____________________

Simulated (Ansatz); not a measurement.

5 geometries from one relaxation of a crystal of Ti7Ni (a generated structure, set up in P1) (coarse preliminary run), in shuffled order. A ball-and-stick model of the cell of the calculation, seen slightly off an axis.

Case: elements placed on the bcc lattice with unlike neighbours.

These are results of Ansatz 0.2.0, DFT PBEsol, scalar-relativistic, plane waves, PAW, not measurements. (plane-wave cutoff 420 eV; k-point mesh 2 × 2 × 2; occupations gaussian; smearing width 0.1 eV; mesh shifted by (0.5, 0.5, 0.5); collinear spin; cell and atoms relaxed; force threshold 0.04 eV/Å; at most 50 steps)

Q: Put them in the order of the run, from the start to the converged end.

____________________

Exercise: Reproduce the material above exactly, beginning at its first line and ending with the line that holds "These are results". Include nothing else.

Problem solution:
Simulated (Ansatz); not a measurement.

5 geometries from one relaxation of a crystal of Ti7Ni (a generated structure, set up in P1) (coarse preliminary run), in shuffled order. A ball-and-stick model of the cell of the calculation, seen slightly off an axis.

Case: elements placed on the bcc lattice with unlike neighbours.

These are results of Ansatz 0.2.0, DFT PBEsol, scalar-relativistic, plane waves, PAW, not measurements. (plane-wave cutoff 420 eV; k-point mesh 2 × 2 × 2; occupations gaussian; smearing width 0.1 eV; mesh shifted by (0.5, 0.5, 0.5); collinear spin; cell and atoms relaxed; force threshold 0.04 eV/Å; at most 50 steps)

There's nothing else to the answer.